**Required action**
The line containing "- basis: def2-svp" marks the end; copy exactly all lines from the start of the material up to and including it.

[[ Study material open ]]
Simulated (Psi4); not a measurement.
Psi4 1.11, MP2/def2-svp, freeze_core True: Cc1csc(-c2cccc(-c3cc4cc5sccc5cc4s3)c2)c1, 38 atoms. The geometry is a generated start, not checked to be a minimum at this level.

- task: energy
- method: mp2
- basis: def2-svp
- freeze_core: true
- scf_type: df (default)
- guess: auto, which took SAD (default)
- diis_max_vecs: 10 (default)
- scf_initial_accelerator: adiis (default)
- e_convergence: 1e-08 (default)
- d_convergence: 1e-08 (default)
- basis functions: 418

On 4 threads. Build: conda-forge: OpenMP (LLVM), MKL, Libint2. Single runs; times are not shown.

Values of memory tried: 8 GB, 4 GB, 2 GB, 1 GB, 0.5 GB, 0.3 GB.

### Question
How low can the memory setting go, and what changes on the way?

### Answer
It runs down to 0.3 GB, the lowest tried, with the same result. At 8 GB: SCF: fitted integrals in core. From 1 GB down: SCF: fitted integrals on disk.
[[ Study material closed ]]

**Written solution**
Simulated (Psi4); not a measurement.
Psi4 1.11, MP2/def2-svp, freeze_core True: Cc1csc(-c2cccc(-c3cc4cc5sccc5cc4s3)c2)c1, 38 atoms. The geometry is a generated start, not checked to be a minimum at this level.

- task: energy
- method: mp2
- basis: def2-svp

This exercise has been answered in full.